> [Work request]
Copy out the listing below so that each line matches exactly.

+ + + + + + +
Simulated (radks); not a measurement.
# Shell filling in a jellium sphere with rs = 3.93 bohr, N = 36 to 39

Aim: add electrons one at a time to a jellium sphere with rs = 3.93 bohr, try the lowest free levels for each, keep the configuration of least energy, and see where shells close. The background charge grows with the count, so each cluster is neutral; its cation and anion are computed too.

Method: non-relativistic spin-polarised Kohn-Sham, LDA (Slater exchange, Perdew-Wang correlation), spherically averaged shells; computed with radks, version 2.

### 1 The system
+ + + + + + +

> [Task result]
Simulated (radks); not a measurement.
# Shell filling in a jellium sphere with rs = 3.93 bohr, N = 36 to 39

Aim: add electrons one at a time to a jellium sphere with rs = 3.93 bohr, try the lowest free levels for each, keep the configuration of least energy, and see where shells close. The background charge grows with the count, so each cluster is neutral; its cation and anion are computed too.

Method: non-relativistic spin-polarised Kohn-Sham, LDA (Slater exchange, Perdew-Wang correlation), spherically averaged shells; computed with radks, version 2.

### 1 The system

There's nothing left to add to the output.